^^^^

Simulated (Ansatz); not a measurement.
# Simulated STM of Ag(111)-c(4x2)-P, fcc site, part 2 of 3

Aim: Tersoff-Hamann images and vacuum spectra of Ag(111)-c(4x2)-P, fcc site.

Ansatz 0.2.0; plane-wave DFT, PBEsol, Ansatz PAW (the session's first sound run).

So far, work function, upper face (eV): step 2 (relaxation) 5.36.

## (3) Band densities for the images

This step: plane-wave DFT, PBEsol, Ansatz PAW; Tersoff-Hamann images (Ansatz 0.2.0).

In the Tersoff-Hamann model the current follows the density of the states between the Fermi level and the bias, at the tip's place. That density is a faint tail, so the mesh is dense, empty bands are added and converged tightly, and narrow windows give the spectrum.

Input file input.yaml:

^^^^

- Work order: Copy range, inclusive: the line holding "## (3) Band densities for the images" to the line holding "In the Tersoff-Hamann". Reproduce exactly those lines of the records above and no others.

- Task answer:
## (3) Band densities for the images

This step: plane-wave DFT, PBEsol, Ansatz PAW; Tersoff-Hamann images (Ansatz 0.2.0).

In the Tersoff-Hamann model the current follows the density of the states between the Fermi level and the bias, at the tip's place. That density is a faint tail, so the mesh is dense, empty bands are added and converged tightly, and narrow windows give the spectrum.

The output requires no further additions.